_WORK REQUEST_. Write the listing out again in full. Every character must match.

_SOURCE INFORMATION_.
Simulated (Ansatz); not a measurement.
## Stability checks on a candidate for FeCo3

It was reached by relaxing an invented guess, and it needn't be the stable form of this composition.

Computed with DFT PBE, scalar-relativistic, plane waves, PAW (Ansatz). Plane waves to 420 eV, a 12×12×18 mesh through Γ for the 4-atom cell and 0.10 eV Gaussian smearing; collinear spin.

_REPLY_.
Simulated (Ansatz); not a measurement.
## Stability checks on a candidate for FeCo3

It was reached by relaxing an invented guess, and it needn't be the stable form of this composition.

Computed with DFT PBE, scalar-relativistic, plane waves, PAW (Ansatz). Plane waves to 420 eV, a 12×12×18 mesh through Γ for the 4-atom cell and 0.10 eV Gaussian smearing; collinear spin.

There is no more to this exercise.